- _Task item_
Write out again only the lines that run from the start of the entries to the line containing "Cell: a = 12.979", both included.

- _Supplied data_
= = =
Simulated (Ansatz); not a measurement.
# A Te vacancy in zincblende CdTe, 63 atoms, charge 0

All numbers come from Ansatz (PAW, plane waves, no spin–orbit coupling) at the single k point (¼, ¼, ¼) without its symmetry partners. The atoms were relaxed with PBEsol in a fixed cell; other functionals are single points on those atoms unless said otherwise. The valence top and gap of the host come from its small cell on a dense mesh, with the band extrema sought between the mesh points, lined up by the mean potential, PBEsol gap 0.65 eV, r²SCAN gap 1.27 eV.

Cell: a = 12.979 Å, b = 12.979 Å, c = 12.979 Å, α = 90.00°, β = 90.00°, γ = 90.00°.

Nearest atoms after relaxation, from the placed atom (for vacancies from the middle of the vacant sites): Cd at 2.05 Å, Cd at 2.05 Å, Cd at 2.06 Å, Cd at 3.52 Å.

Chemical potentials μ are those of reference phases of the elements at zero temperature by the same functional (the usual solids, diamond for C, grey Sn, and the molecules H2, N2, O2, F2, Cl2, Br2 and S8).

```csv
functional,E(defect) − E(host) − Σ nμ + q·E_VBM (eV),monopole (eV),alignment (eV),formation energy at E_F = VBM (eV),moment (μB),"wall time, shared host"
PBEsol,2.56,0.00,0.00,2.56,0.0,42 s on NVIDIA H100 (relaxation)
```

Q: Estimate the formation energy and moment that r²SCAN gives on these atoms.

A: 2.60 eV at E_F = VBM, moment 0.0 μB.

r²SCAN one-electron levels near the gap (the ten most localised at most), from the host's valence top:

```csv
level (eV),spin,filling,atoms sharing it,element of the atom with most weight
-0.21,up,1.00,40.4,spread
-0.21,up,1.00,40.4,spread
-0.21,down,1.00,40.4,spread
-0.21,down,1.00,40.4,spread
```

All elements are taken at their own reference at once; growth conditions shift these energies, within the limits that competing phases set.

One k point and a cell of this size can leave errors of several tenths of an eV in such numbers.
= = =

- _Exercise response_
Simulated (Ansatz); not a measurement.
# A Te vacancy in zincblende CdTe, 63 atoms, charge 0

All numbers come from Ansatz (PAW, plane waves, no spin–orbit coupling) at the single k point (¼, ¼, ¼) without its symmetry partners. The atoms were relaxed with PBEsol in a fixed cell; other functionals are single points on those atoms unless said otherwise. The valence top and gap of the host come from its small cell on a dense mesh, with the band extrema sought between the mesh points, lined up by the mean potential, PBEsol gap 0.65 eV, r²SCAN gap 1.27 eV.

Cell: a = 12.979 Å, b = 12.979 Å, c = 12.979 Å, α = 90.00°, β = 90.00°, γ = 90.00°.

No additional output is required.